- Entries shown
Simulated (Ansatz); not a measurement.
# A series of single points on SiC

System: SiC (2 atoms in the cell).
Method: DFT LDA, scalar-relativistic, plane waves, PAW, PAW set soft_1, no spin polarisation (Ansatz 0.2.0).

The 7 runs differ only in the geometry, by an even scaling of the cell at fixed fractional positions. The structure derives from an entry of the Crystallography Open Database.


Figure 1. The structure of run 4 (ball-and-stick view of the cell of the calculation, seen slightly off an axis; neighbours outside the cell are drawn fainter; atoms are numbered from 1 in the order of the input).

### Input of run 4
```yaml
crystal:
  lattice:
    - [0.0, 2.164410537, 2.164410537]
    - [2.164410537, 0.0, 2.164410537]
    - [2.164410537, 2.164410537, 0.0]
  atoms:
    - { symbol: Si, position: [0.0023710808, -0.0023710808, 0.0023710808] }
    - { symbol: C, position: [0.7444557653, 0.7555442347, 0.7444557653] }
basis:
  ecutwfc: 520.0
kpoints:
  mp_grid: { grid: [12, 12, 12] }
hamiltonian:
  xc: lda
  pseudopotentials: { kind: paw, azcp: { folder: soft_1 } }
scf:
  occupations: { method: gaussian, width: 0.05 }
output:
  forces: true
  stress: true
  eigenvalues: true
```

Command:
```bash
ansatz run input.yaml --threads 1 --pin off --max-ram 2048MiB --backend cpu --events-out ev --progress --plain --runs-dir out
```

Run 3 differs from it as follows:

- Exercise
Give back all of the entries exactly as written.

- Problem solution
Simulated (Ansatz); not a measurement.
# A series of single points on SiC

System: SiC (2 atoms in the cell).
Method: DFT LDA, scalar-relativistic, plane waves, PAW, PAW set soft_1, no spin polarisation (Ansatz 0.2.0).

The 7 runs differ only in the geometry, by an even scaling of the cell at fixed fractional positions. The structure derives from an entry of the Crystallography Open Database.


Figure 1. The structure of run 4 (ball-and-stick view of the cell of the calculation, seen slightly off an axis; neighbours outside the cell are drawn fainter; atoms are numbered from 1 in the order of the input).

### Input of run 4
```yaml
crystal:
  lattice:
    - [0.0, 2.164410537, 2.164410537]
    - [2.164410537, 0.0, 2.164410537]
    - [2.164410537, 2.164410537, 0.0]
  atoms:
    - { symbol: Si, position: [0.0023710808, -0.0023710808, 0.0023710808] }
    - { symbol: C, position: [0.7444557653, 0.7555442347, 0.7444557653] }
basis:
  ecutwfc: 520.0
kpoints:
  mp_grid: { grid: [12, 12, 12] }
hamiltonian:
  xc: lda
  pseudopotentials: { kind: paw, azcp: { folder: soft_1 } }
scf:
  occupations: { method: gaussian, width: 0.05 }
output:
  forces: true
  stress: true
  eigenvalues: true
```

Command:
```bash
ansatz run input.yaml --threads 1 --pin off --max-ram 2048MiB --backend cpu --events-out ev --progress --plain --runs-dir out
```

Run 3 differs from it as follows:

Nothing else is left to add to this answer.